A word-for-word transcription of the whole listing is required.

+++ Data provided
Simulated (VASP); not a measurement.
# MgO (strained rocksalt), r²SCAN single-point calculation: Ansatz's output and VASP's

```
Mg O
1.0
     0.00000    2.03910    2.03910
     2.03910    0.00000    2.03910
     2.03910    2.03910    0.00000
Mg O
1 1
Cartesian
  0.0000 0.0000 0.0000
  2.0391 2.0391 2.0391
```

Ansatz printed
++++++

■ Written reply ■
Simulated (VASP); not a measurement.
# MgO (strained rocksalt), r²SCAN single-point calculation: Ansatz's output and VASP's

```
Mg O
1.0
     0.00000    2.03910    2.03910
     2.03910    0.00000    2.03910
     2.03910    2.03910    0.00000
Mg O
1 1
Cartesian
  0.0000 0.0000 0.0000
  2.0391 2.0391 2.0391
```

Ansatz printed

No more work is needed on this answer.